Output only the stretch of the listing that starts at the line containing "Quantity: harmonic phonons" and ends at the line containing "Γ = 386 cm⁻¹.", reproduced exactly with both ends.

-------

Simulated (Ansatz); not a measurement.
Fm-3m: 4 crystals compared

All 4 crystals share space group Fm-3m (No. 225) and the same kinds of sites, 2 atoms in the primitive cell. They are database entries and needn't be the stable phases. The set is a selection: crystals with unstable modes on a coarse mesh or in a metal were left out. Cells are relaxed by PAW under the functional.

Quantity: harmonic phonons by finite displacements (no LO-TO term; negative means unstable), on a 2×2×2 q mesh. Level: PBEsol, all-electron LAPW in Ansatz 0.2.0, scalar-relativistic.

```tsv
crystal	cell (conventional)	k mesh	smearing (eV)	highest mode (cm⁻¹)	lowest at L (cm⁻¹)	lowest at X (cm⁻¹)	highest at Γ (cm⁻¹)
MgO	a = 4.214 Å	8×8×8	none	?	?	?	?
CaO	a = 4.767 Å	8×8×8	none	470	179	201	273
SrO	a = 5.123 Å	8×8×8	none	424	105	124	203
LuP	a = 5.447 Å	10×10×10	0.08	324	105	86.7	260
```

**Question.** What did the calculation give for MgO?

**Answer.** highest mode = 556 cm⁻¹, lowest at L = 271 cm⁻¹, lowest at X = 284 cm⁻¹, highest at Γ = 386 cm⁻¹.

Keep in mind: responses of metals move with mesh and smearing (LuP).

-------

> REPLY
Quantity: harmonic phonons by finite displacements (no LO-TO term; negative means unstable), on a 2×2×2 q mesh. Level: PBEsol, all-electron LAPW in Ansatz 0.2.0, scalar-relativistic.

```tsv
crystal	cell (conventional)	k mesh	smearing (eV)	highest mode (cm⁻¹)	lowest at L (cm⁻¹)	lowest at X (cm⁻¹)	highest at Γ (cm⁻¹)
MgO	a = 4.214 Å	8×8×8	none	?	?	?	?
CaO	a = 4.767 Å	8×8×8	none	470	179	201	273
SrO	a = 5.123 Å	8×8×8	none	424	105	124	203
LuP	a = 5.447 Å	10×10×10	0.08	324	105	86.7	260
```

**Question.** What did the calculation give for MgO?

**Answer.** highest mode = 556 cm⁻¹, lowest at L = 271 cm⁻¹, lowest at X = 284 cm⁻¹, highest at Γ = 386 cm⁻¹.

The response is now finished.